■ Material shown ■
%%

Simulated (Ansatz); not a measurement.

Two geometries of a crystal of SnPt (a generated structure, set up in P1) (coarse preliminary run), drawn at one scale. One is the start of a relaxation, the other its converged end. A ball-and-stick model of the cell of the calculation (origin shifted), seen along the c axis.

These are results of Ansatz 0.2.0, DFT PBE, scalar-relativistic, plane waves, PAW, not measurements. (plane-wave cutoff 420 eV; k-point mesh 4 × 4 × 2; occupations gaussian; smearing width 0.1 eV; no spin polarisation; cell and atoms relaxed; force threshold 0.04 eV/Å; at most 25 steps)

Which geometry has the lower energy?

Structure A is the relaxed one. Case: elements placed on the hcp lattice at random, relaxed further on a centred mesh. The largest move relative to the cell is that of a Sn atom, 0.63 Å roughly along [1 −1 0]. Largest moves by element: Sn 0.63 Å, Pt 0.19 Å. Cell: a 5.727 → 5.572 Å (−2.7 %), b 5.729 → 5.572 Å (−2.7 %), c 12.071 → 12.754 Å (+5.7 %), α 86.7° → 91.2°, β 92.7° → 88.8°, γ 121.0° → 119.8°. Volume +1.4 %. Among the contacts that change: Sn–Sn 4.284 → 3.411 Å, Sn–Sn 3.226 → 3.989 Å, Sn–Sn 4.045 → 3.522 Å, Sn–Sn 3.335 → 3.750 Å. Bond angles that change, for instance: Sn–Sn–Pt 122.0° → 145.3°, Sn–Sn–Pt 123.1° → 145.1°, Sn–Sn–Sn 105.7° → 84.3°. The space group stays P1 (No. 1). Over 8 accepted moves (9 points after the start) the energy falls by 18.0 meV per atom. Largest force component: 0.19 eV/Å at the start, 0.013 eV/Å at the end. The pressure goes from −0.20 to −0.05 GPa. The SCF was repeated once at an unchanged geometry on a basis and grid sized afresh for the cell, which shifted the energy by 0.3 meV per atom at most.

%%

Quote the listing above from its first line to the line with "Two geometries of", inclusive, and add nothing.

■ Response area ■
Simulated (Ansatz); not a measurement.

Two geometries of a crystal of SnPt (a generated structure, set up in P1) (coarse preliminary run), drawn at one scale. One is the start of a relaxation, the other its converged end. A ball-and-stick model of the cell of the calculation (origin shifted), seen along the c axis.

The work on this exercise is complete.